- [WORK TASK]: Output all of the data verbatim.

- [GIVEN INFORMATION]:
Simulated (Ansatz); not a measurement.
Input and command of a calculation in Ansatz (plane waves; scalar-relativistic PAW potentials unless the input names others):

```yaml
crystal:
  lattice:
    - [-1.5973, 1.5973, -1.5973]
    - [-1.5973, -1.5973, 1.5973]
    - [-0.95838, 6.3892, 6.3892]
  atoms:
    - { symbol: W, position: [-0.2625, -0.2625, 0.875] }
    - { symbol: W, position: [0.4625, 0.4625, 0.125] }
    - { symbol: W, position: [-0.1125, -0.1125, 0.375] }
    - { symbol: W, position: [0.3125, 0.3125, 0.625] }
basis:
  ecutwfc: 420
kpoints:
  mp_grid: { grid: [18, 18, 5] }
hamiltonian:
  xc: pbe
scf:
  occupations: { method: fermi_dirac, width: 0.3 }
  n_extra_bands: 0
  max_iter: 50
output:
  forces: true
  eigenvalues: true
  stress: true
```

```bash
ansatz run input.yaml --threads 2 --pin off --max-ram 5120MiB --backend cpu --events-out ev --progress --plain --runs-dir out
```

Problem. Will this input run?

- [PROBLEM SOLUTION]:
Simulated (Ansatz); not a measurement.
Input and command of a calculation in Ansatz (plane waves; scalar-relativistic PAW potentials unless the input names others):

```yaml
crystal:
  lattice:
    - [-1.5973, 1.5973, -1.5973]
    - [-1.5973, -1.5973, 1.5973]
    - [-0.95838, 6.3892, 6.3892]
  atoms:
    - { symbol: W, position: [-0.2625, -0.2625, 0.875] }
    - { symbol: W, position: [0.4625, 0.4625, 0.125] }
    - { symbol: W, position: [-0.1125, -0.1125, 0.375] }
    - { symbol: W, position: [0.3125, 0.3125, 0.625] }
basis:
  ecutwfc: 420
kpoints:
  mp_grid: { grid: [18, 18, 5] }
hamiltonian:
  xc: pbe
scf:
  occupations: { method: fermi_dirac, width: 0.3 }
  n_extra_bands: 0
  max_iter: 50
output:
  forces: true
  eigenvalues: true
  stress: true
```

```bash
ansatz run input.yaml --threads 2 --pin off --max-ram 5120MiB --backend cpu --events-out ev --progress --plain --runs-dir out
```

Problem. Will this input run?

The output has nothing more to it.